» TASK ITEM
Nothing but the records beneath, reproduced exactly, should appear in the answer.

» GIVEN RECORDS
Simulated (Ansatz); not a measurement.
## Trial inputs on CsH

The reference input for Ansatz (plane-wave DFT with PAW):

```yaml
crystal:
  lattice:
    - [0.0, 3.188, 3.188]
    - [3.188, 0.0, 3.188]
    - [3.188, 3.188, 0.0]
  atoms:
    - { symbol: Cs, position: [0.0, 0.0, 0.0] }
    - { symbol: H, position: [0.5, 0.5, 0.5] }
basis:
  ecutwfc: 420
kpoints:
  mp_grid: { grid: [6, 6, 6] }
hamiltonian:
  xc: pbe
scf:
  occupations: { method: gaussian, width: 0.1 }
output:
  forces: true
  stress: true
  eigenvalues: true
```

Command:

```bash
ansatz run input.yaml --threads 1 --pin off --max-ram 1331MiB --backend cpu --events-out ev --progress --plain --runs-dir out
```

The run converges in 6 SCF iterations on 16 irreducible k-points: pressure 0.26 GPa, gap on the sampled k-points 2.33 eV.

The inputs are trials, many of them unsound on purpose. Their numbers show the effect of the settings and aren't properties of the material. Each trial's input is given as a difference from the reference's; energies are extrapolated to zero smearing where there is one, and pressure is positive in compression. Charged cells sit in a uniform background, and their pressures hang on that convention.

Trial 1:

» EXERCISE RESULT
Simulated (Ansatz); not a measurement.
## Trial inputs on CsH

The reference input for Ansatz (plane-wave DFT with PAW):

```yaml
crystal:
  lattice:
    - [0.0, 3.188, 3.188]
    - [3.188, 0.0, 3.188]
    - [3.188, 3.188, 0.0]
  atoms:
    - { symbol: Cs, position: [0.0, 0.0, 0.0] }
    - { symbol: H, position: [0.5, 0.5, 0.5] }
basis:
  ecutwfc: 420
kpoints:
  mp_grid: { grid: [6, 6, 6] }
hamiltonian:
  xc: pbe
scf:
  occupations: { method: gaussian, width: 0.1 }
output:
  forces: true
  stress: true
  eigenvalues: true
```

Command:

```bash
ansatz run input.yaml --threads 1 --pin off --max-ram 1331MiB --backend cpu --events-out ev --progress --plain --runs-dir out
```

The run converges in 6 SCF iterations on 16 irreducible k-points: pressure 0.26 GPa, gap on the sampled k-points 2.33 eV.

The inputs are trials, many of them unsound on purpose. Their numbers show the effect of the settings and aren't properties of the material. Each trial's input is given as a difference from the reference's; energies are extrapolated to zero smearing where there is one, and pressure is positive in compression. Charged cells sit in a uniform background, and their pressures hang on that convention.

Trial 1:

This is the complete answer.